[PROVIDED INFORMATION]
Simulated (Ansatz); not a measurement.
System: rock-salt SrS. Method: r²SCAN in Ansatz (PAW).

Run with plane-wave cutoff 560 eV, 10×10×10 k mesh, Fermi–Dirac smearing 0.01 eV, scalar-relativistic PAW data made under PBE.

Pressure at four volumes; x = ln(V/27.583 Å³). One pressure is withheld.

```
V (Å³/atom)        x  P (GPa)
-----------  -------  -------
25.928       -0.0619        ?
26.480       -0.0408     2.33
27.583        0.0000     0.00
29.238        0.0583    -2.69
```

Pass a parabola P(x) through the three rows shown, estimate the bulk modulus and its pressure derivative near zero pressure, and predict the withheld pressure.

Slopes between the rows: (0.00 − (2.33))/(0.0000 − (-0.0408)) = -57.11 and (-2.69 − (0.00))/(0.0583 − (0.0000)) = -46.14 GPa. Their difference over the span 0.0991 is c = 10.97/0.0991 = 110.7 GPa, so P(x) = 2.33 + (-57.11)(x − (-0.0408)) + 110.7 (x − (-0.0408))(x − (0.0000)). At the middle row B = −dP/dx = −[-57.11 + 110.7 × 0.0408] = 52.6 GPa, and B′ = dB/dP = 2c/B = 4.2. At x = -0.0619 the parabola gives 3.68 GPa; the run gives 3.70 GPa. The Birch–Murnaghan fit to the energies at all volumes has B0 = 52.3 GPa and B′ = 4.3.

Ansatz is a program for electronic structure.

[WORK TASK]
Stop after the line containing "Slopes between the": print exactly the lines from the start of the entries above up to it, that line included.

[PROBLEM SOLUTION]
Simulated (Ansatz); not a measurement.
System: rock-salt SrS. Method: r²SCAN in Ansatz (PAW).

Run with plane-wave cutoff 560 eV, 10×10×10 k mesh, Fermi–Dirac smearing 0.01 eV, scalar-relativistic PAW data made under PBE.

Pressure at four volumes; x = ln(V/27.583 Å³). One pressure is withheld.

```
V (Å³/atom)        x  P (GPa)
-----------  -------  -------
25.928       -0.0619        ?
26.480       -0.0408     2.33
27.583        0.0000     0.00
29.238        0.0583    -2.69
```

Pass a parabola P(x) through the three rows shown, estimate the bulk modulus and its pressure derivative near zero pressure, and predict the withheld pressure.

Slopes between the rows: (0.00 − (2.33))/(0.0000 − (-0.0408)) = -57.11 and (-2.69 − (0.00))/(0.0583 − (0.0000)) = -46.14 GPa. Their difference over the span 0.0991 is c = 10.97/0.0991 = 110.7 GPa, so P(x) = 2.33 + (-57.11)(x − (-0.0408)) + 110.7 (x − (-0.0408))(x − (0.0000)). At the middle row B = −dP/dx = −[-57.11 + 110.7 × 0.0408] = 52.6 GPa, and B′ = dB/dP = 2c/B = 4.2. At x = -0.0619 the parabola gives 3.68 GPa; the run gives 3.70 GPa. The Birch–Murnaghan fit to the energies at all volumes has B0 = 52.3 GPa and B′ = 4.3.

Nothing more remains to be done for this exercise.